**STUDY MATERIAL:**
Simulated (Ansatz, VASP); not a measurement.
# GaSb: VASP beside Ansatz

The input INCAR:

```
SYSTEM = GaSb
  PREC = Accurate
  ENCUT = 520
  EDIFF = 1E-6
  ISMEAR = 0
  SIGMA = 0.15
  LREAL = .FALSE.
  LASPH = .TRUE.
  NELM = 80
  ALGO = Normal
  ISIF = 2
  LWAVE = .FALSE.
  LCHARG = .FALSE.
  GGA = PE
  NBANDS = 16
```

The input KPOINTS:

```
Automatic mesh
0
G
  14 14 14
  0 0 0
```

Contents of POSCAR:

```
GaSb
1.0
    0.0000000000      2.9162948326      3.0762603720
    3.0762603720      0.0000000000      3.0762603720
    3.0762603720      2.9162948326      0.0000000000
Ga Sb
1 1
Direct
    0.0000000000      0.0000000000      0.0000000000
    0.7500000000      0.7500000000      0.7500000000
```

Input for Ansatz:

**ACTION ITEM:** Transcribe all the entries exactly, as they stand.

**EXERCISE ANSWER:**
Simulated (Ansatz, VASP); not a measurement.
# GaSb: VASP beside Ansatz

The input INCAR:

```
SYSTEM = GaSb
  PREC = Accurate
  ENCUT = 520
  EDIFF = 1E-6
  ISMEAR = 0
  SIGMA = 0.15
  LREAL = .FALSE.
  LASPH = .TRUE.
  NELM = 80
  ALGO = Normal
  ISIF = 2
  LWAVE = .FALSE.
  LCHARG = .FALSE.
  GGA = PE
  NBANDS = 16
```

The input KPOINTS:

```
Automatic mesh
0
G
  14 14 14
  0 0 0
```

Contents of POSCAR:

```
GaSb
1.0
    0.0000000000      2.9162948326      3.0762603720
    3.0762603720      0.0000000000      3.0762603720
    3.0762603720      2.9162948326      0.0000000000
Ga Sb
1 1
Direct
    0.0000000000      0.0000000000      0.0000000000
    0.7500000000      0.7500000000      0.7500000000
```

Input for Ansatz:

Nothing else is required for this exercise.